▶ REQUIREMENT:
Write out exactly the lines of the entries below from the one holding "The calculation used" to the one holding "structure is relaxed?**", inclusive, and leave out all other lines.

▶ MATERIAL SUPPLIED:
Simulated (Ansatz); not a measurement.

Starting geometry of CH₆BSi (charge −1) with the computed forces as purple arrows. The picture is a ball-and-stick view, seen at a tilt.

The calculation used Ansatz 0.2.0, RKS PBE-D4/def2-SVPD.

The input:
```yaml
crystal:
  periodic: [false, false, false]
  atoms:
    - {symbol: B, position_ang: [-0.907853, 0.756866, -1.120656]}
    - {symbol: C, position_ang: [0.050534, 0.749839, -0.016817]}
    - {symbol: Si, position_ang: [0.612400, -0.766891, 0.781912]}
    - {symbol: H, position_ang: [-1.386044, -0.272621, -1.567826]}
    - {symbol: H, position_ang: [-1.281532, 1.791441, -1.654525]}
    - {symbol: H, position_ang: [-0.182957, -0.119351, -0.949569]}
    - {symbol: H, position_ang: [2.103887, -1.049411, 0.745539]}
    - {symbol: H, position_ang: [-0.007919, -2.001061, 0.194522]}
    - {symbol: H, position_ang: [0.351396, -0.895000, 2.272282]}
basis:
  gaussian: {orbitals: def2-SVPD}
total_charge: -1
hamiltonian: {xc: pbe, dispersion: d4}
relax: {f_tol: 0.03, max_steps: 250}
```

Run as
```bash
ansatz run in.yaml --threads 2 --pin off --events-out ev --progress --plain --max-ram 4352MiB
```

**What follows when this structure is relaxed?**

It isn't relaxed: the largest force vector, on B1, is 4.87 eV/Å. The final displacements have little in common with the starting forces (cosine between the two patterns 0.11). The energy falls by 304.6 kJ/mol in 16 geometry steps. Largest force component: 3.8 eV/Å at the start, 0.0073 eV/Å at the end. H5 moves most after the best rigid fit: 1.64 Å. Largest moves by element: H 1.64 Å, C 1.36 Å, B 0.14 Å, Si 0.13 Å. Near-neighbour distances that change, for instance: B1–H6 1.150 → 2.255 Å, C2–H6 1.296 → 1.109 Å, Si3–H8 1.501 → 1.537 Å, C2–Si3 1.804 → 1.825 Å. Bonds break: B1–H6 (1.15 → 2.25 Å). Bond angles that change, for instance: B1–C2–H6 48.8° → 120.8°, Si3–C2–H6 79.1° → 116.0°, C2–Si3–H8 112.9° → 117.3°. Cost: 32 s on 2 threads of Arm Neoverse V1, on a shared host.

▶ RESPONSE BOX:
The calculation used Ansatz 0.2.0, RKS PBE-D4/def2-SVPD.

The input:
```yaml
crystal:
  periodic: [false, false, false]
  atoms:
    - {symbol: B, position_ang: [-0.907853, 0.756866, -1.120656]}
    - {symbol: C, position_ang: [0.050534, 0.749839, -0.016817]}
    - {symbol: Si, position_ang: [0.612400, -0.766891, 0.781912]}
    - {symbol: H, position_ang: [-1.386044, -0.272621, -1.567826]}
    - {symbol: H, position_ang: [-1.281532, 1.791441, -1.654525]}
    - {symbol: H, position_ang: [-0.182957, -0.119351, -0.949569]}
    - {symbol: H, position_ang: [2.103887, -1.049411, 0.745539]}
    - {symbol: H, position_ang: [-0.007919, -2.001061, 0.194522]}
    - {symbol: H, position_ang: [0.351396, -0.895000, 2.272282]}
basis:
  gaussian: {orbitals: def2-SVPD}
total_charge: -1
hamiltonian: {xc: pbe, dispersion: d4}
relax: {f_tol: 0.03, max_steps: 250}
```

Run as
```bash
ansatz run in.yaml --threads 2 --pin off --events-out ev --progress --plain --max-ram 4352MiB
```

**What follows when this structure is relaxed?**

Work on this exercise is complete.